- **ACTIVITY**
Please restate the entire listing verbatim.

- **RECORD EXTRACTS**
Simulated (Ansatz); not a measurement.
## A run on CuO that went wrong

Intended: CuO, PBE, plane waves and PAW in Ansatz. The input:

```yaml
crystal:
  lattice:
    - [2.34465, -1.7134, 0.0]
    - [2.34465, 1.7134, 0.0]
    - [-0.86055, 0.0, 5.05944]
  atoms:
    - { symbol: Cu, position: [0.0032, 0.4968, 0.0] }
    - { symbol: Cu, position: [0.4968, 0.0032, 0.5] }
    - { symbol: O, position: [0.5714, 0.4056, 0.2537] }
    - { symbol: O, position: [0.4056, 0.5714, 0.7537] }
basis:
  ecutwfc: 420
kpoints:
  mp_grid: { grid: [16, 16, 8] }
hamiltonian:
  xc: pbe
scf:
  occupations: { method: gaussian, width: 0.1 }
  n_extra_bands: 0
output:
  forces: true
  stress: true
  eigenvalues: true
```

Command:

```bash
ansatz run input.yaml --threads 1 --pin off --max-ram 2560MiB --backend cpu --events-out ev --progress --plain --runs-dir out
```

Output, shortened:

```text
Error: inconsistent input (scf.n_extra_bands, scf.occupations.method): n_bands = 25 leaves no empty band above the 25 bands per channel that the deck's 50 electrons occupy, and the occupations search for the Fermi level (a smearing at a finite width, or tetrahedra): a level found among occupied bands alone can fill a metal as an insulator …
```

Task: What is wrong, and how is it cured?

- **WRITTEN ANSWER**
Simulated (Ansatz); not a measurement.
## A run on CuO that went wrong

Intended: CuO, PBE, plane waves and PAW in Ansatz. The input:

```yaml
crystal:
  lattice:
    - [2.34465, -1.7134, 0.0]
    - [2.34465, 1.7134, 0.0]
    - [-0.86055, 0.0, 5.05944]
  atoms:
    - { symbol: Cu, position: [0.0032, 0.4968, 0.0] }
    - { symbol: Cu, position: [0.4968, 0.0032, 0.5] }
    - { symbol: O, position: [0.5714, 0.4056, 0.2537] }
    - { symbol: O, position: [0.4056, 0.5714, 0.7537] }
basis:
  ecutwfc: 420
kpoints:
  mp_grid: { grid: [16, 16, 8] }
hamiltonian:
  xc: pbe
scf:
  occupations: { method: gaussian, width: 0.1 }
  n_extra_bands: 0
output:
  forces: true
  stress: true
  eigenvalues: true
```

Command:

```bash
ansatz run input.yaml --threads 1 --pin off --max-ram 2560MiB --backend cpu --events-out ev --progress --plain --runs-dir out
```

Output, shortened:

```text
Error: inconsistent input (scf.n_extra_bands, scf.occupations.method): n_bands = 25 leaves no empty band above the 25 bands per channel that the deck's 50 electrons occupy, and the occupations search for the Fermi level (a smearing at a finite width, or tetrahedra): a level found among occupied bands alone can fill a metal as an insulator …
```

Task: What is wrong, and how is it cured?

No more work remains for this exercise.